--- START ---

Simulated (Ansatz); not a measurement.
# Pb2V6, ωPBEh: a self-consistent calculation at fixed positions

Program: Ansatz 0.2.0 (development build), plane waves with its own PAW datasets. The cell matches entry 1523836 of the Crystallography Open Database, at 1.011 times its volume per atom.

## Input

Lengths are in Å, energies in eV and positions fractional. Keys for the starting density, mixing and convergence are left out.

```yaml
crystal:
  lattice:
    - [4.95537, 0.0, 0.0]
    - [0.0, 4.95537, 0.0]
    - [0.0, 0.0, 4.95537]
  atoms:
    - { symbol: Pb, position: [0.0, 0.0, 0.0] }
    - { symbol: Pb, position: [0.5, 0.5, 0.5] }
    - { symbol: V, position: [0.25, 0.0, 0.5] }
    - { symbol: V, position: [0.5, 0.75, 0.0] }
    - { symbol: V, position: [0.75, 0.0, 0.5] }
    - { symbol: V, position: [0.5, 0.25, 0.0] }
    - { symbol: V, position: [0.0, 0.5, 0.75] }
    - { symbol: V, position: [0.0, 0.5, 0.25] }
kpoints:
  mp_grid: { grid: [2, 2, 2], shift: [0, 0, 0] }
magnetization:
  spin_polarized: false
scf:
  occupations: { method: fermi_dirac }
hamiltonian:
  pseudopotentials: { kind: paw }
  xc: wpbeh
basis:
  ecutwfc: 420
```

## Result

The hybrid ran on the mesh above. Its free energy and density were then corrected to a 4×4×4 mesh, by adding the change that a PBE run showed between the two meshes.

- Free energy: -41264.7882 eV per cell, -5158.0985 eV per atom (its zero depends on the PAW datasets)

--- END ---

#### WORK ORDER
Everything in the listing is to be restated exactly.

#### TASK RESULT
Simulated (Ansatz); not a measurement.
# Pb2V6, ωPBEh: a self-consistent calculation at fixed positions

Program: Ansatz 0.2.0 (development build), plane waves with its own PAW datasets. The cell matches entry 1523836 of the Crystallography Open Database, at 1.011 times its volume per atom.

## Input

Lengths are in Å, energies in eV and positions fractional. Keys for the starting density, mixing and convergence are left out.

```yaml
crystal:
  lattice:
    - [4.95537, 0.0, 0.0]
    - [0.0, 4.95537, 0.0]
    - [0.0, 0.0, 4.95537]
  atoms:
    - { symbol: Pb, position: [0.0, 0.0, 0.0] }
    - { symbol: Pb, position: [0.5, 0.5, 0.5] }
    - { symbol: V, position: [0.25, 0.0, 0.5] }
    - { symbol: V, position: [0.5, 0.75, 0.0] }
    - { symbol: V, position: [0.75, 0.0, 0.5] }
    - { symbol: V, position: [0.5, 0.25, 0.0] }
    - { symbol: V, position: [0.0, 0.5, 0.75] }
    - { symbol: V, position: [0.0, 0.5, 0.25] }
kpoints:
  mp_grid: { grid: [2, 2, 2], shift: [0, 0, 0] }
magnetization:
  spin_polarized: false
scf:
  occupations: { method: fermi_dirac }
hamiltonian:
  pseudopotentials: { kind: paw }
  xc: wpbeh
basis:
  ecutwfc: 420
```

## Result

The hybrid ran on the mesh above. Its free energy and density were then corrected to a 4×4×4 mesh, by adding the change that a PBE run showed between the two meshes.

- Free energy: -41264.7882 eV per cell, -5158.0985 eV per atom (its zero depends on the PAW datasets)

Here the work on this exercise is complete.